## WORK INSTRUCTION
Using the records below, transcribe word for word the stretch from the line that contains "Records of electronic-structure calculations." through the line that contains "8, repeats 1×1×1", both end lines included, and nothing else.

## SUPPLIED RECORDS
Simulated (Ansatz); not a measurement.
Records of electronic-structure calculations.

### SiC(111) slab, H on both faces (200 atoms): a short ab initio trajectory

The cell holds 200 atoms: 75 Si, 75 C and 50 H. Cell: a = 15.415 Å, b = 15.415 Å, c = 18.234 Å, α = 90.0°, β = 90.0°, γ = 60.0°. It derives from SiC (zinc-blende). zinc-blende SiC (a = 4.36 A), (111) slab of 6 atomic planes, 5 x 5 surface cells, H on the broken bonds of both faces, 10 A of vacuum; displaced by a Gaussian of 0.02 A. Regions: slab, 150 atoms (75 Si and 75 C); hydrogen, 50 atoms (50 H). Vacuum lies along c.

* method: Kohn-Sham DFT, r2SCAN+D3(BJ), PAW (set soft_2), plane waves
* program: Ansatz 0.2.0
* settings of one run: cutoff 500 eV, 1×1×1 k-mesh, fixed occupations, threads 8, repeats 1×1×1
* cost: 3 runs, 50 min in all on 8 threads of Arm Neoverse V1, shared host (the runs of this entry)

## RESULT
Records of electronic-structure calculations.

### SiC(111) slab, H on both faces (200 atoms): a short ab initio trajectory

The cell holds 200 atoms: 75 Si, 75 C and 50 H. Cell: a = 15.415 Å, b = 15.415 Å, c = 18.234 Å, α = 90.0°, β = 90.0°, γ = 60.0°. It derives from SiC (zinc-blende). zinc-blende SiC (a = 4.36 A), (111) slab of 6 atomic planes, 5 x 5 surface cells, H on the broken bonds of both faces, 10 A of vacuum; displaced by a Gaussian of 0.02 A. Regions: slab, 150 atoms (75 Si and 75 C); hydrogen, 50 atoms (50 H). Vacuum lies along c.

* method: Kohn-Sham DFT, r2SCAN+D3(BJ), PAW (set soft_2), plane waves
* program: Ansatz 0.2.0
* settings of one run: cutoff 500 eV, 1×1×1 k-mesh, fixed occupations, threads 8, repeats 1×1×1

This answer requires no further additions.